○ ○ ○ ○

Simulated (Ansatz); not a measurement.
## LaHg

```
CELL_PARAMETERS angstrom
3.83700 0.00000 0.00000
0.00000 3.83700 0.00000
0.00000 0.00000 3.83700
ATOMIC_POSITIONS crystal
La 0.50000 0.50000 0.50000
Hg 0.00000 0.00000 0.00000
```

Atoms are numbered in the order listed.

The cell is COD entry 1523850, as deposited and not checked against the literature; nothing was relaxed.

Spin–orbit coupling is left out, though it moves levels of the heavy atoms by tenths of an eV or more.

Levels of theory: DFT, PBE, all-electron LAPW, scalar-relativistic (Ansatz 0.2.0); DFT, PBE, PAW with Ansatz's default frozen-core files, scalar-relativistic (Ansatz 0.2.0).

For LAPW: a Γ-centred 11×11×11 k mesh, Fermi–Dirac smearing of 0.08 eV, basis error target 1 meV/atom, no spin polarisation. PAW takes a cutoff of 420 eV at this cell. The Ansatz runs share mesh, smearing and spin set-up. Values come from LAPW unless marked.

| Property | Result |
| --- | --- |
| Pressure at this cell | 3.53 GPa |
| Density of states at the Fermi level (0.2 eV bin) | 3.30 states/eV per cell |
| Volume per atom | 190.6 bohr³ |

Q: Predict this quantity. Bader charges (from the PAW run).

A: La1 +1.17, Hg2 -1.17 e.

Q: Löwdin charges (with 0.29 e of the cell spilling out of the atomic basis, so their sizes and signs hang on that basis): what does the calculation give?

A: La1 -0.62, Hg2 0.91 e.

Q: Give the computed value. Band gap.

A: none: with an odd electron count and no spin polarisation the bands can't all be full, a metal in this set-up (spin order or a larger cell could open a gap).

○ ○ ○ ○

#### Work order
When the line with "Property | Result |" is reached in the data above, begin copying, and stop after the line with "Q: Give the computed value. Band gap."; copy each line exactly, both ends included.

#### Task answer
| Property | Result |
| --- | --- |
| Pressure at this cell | 3.53 GPa |
| Density of states at the Fermi level (0.2 eV bin) | 3.30 states/eV per cell |
| Volume per atom | 190.6 bohr³ |

Q: Predict this quantity. Bader charges (from the PAW run).

A: La1 +1.17, Hg2 -1.17 e.

Q: Löwdin charges (with 0.29 e of the cell spilling out of the atomic basis, so their sizes and signs hang on that basis): what does the calculation give?

A: La1 -0.62, Hg2 0.91 e.

Q: Give the computed value. Band gap.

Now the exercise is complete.